══ Data shown ══

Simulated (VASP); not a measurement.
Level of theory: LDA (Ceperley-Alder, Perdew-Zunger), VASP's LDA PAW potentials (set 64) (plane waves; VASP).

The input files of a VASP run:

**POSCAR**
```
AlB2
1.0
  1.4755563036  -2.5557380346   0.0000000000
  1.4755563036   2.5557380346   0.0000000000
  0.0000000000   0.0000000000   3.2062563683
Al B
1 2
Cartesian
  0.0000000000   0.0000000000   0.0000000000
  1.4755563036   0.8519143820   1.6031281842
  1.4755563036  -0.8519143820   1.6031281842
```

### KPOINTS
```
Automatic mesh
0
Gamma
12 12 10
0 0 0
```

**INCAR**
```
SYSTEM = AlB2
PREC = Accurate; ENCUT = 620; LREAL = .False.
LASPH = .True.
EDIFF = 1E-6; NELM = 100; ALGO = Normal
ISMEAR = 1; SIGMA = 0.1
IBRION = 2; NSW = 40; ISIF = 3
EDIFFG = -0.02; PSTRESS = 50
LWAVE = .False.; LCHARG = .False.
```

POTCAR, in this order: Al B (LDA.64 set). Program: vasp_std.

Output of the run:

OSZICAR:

═══

__Work order__
Please write out exactly the lines from the start of the data through the line that contains "Output of the", both ends included, and nothing else.

__Exercise answer__
Simulated (VASP); not a measurement.
Level of theory: LDA (Ceperley-Alder, Perdew-Zunger), VASP's LDA PAW potentials (set 64) (plane waves; VASP).

The input files of a VASP run:

**POSCAR**
```
AlB2
1.0
  1.4755563036  -2.5557380346   0.0000000000
  1.4755563036   2.5557380346   0.0000000000
  0.0000000000   0.0000000000   3.2062563683
Al B
1 2
Cartesian
  0.0000000000   0.0000000000   0.0000000000
  1.4755563036   0.8519143820   1.6031281842
  1.4755563036  -0.8519143820   1.6031281842
```

### KPOINTS
```
Automatic mesh
0
Gamma
12 12 10
0 0 0
```

**INCAR**
```
SYSTEM = AlB2
PREC = Accurate; ENCUT = 620; LREAL = .False.
LASPH = .True.
EDIFF = 1E-6; NELM = 100; ALGO = Normal
ISMEAR = 1; SIGMA = 0.1
IBRION = 2; NSW = 40; ISIF = 3
EDIFFG = -0.02; PSTRESS = 50
LWAVE = .False.; LCHARG = .False.
```

POTCAR, in this order: Al B (LDA.64 set). Program: vasp_std.

Output of the run:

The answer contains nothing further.